**WORK ITEM:**
Write out the entries below exactly, from the first line to the one with "Space group of", both ends included.

**DATASET CONTENT:**
-- Opening Marker --

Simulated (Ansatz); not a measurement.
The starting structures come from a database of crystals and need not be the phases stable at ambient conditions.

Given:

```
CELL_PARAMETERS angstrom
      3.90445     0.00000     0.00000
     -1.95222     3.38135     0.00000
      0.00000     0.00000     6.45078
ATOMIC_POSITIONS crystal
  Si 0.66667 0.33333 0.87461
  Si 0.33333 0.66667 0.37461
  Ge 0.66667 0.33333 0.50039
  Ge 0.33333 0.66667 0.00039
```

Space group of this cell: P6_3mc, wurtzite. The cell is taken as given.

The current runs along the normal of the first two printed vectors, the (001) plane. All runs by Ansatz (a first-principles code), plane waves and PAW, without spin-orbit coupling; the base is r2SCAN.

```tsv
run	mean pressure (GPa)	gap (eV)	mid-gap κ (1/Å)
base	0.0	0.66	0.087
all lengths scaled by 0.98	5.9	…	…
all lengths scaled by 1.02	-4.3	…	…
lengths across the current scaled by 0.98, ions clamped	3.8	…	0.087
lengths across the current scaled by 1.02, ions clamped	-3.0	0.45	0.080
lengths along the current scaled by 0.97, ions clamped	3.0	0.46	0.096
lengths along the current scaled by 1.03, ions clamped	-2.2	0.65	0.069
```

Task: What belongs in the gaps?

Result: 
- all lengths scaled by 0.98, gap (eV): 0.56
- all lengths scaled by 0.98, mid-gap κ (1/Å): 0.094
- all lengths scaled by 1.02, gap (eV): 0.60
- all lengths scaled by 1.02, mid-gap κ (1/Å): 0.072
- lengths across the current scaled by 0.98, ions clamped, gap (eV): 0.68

-- Closing Marker --

**RESPONSE AREA:**
Simulated (Ansatz); not a measurement.
The starting structures come from a database of crystals and need not be the phases stable at ambient conditions.

Given:

```
CELL_PARAMETERS angstrom
      3.90445     0.00000     0.00000
     -1.95222     3.38135     0.00000
      0.00000     0.00000     6.45078
ATOMIC_POSITIONS crystal
  Si 0.66667 0.33333 0.87461
  Si 0.33333 0.66667 0.37461
  Ge 0.66667 0.33333 0.50039
  Ge 0.33333 0.66667 0.00039
```

Space group of this cell: P6_3mc, wurtzite. The cell is taken as given.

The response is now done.